Given records:
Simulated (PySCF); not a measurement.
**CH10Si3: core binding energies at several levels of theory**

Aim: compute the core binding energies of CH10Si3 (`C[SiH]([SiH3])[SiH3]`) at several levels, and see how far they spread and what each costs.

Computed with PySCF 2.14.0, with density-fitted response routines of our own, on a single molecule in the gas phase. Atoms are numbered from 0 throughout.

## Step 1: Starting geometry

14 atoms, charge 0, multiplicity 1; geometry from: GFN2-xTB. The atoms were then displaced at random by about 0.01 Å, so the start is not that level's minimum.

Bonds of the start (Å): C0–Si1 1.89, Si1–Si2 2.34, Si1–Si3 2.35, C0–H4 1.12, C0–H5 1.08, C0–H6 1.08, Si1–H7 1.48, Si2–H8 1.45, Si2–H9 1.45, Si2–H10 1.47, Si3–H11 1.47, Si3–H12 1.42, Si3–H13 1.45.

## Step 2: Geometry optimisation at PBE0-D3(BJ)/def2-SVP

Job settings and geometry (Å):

Work order: From the beginning of the listing above down to the line with "## Step 2: Geometry", every line should be restated exactly.

Exercise solution:
Simulated (PySCF); not a measurement.
**CH10Si3: core binding energies at several levels of theory**

Aim: compute the core binding energies of CH10Si3 (`C[SiH]([SiH3])[SiH3]`) at several levels, and see how far they spread and what each costs.

Computed with PySCF 2.14.0, with density-fitted response routines of our own, on a single molecule in the gas phase. Atoms are numbered from 0 throughout.

## Step 1: Starting geometry

14 atoms, charge 0, multiplicity 1; geometry from: GFN2-xTB. The atoms were then displaced at random by about 0.01 Å, so the start is not that level's minimum.

Bonds of the start (Å): C0–Si1 1.89, Si1–Si2 2.34, Si1–Si3 2.35, C0–H4 1.12, C0–H5 1.08, C0–H6 1.08, Si1–H7 1.48, Si2–H8 1.45, Si2–H9 1.45, Si2–H10 1.47, Si3–H11 1.47, Si3–H12 1.42, Si3–H13 1.45.

## Step 2: Geometry optimisation at PBE0-D3(BJ)/def2-SVP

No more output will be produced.